* **Assignment**: Your response should consist of the full data, set down exactly.

* **Data supplied**:
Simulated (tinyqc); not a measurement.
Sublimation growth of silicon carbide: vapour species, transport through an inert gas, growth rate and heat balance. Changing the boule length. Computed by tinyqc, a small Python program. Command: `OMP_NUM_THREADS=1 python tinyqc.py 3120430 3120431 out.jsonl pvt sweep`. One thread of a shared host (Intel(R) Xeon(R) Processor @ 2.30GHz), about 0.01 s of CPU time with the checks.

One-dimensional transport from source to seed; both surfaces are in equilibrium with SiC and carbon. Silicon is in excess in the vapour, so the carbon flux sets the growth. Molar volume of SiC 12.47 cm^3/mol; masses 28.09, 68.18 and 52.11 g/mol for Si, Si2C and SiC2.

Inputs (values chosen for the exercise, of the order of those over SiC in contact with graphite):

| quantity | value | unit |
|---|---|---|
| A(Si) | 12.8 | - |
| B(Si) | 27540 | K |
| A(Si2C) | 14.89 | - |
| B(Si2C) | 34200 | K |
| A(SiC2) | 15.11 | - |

* **Written reply**:
Simulated (tinyqc); not a measurement.
Sublimation growth of silicon carbide: vapour species, transport through an inert gas, growth rate and heat balance. Changing the boule length. Computed by tinyqc, a small Python program. Command: `OMP_NUM_THREADS=1 python tinyqc.py 3120430 3120431 out.jsonl pvt sweep`. One thread of a shared host (Intel(R) Xeon(R) Processor @ 2.30GHz), about 0.01 s of CPU time with the checks.

One-dimensional transport from source to seed; both surfaces are in equilibrium with SiC and carbon. Silicon is in excess in the vapour, so the carbon flux sets the growth. Molar volume of SiC 12.47 cm^3/mol; masses 28.09, 68.18 and 52.11 g/mol for Si, Si2C and SiC2.

Inputs (values chosen for the exercise, of the order of those over SiC in contact with graphite):

| quantity | value | unit |
|---|---|---|
| A(Si) | 12.8 | - |
| B(Si) | 27540 | K |
| A(Si2C) | 14.89 | - |
| B(Si2C) | 34200 | K |
| A(SiC2) | 15.11 | - |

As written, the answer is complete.